● **Raw data**:
════════════════════

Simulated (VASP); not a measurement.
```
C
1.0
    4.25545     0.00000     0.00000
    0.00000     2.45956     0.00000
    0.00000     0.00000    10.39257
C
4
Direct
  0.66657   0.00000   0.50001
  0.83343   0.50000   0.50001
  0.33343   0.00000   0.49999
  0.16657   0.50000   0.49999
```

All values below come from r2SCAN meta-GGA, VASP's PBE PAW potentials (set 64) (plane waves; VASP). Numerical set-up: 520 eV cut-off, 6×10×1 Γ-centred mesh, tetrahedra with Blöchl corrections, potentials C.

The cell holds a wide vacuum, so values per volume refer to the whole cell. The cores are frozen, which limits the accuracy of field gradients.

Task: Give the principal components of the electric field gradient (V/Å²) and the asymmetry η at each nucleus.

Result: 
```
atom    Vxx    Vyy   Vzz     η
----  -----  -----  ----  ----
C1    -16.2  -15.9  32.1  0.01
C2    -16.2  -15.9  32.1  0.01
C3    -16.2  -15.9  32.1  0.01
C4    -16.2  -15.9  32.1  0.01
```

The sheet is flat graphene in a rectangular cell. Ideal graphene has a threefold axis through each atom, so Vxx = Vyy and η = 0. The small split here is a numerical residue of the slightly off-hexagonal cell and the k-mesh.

════════════════════

● **Assignment**:
Give the complete listing again, exactly as it appears above.

● **Written answer**:
Simulated (VASP); not a measurement.
```
C
1.0
    4.25545     0.00000     0.00000
    0.00000     2.45956     0.00000
    0.00000     0.00000    10.39257
C
4
Direct
  0.66657   0.00000   0.50001
  0.83343   0.50000   0.50001
  0.33343   0.00000   0.49999
  0.16657   0.50000   0.49999
```

All values below come from r2SCAN meta-GGA, VASP's PBE PAW potentials (set 64) (plane waves; VASP). Numerical set-up: 520 eV cut-off, 6×10×1 Γ-centred mesh, tetrahedra with Blöchl corrections, potentials C.

The cell holds a wide vacuum, so values per volume refer to the whole cell. The cores are frozen, which limits the accuracy of field gradients.

Task: Give the principal components of the electric field gradient (V/Å²) and the asymmetry η at each nucleus.

Result: 
```
atom    Vxx    Vyy   Vzz     η
----  -----  -----  ----  ----
C1    -16.2  -15.9  32.1  0.01
C2    -16.2  -15.9  32.1  0.01
C3    -16.2  -15.9  32.1  0.01
C4    -16.2  -15.9  32.1  0.01
```

The sheet is flat graphene in a rectangular cell. Ideal graphene has a threefold axis through each atom, so Vxx = Vyy and η = 0. The small split here is a numerical residue of the slightly off-hexagonal cell and the k-mesh.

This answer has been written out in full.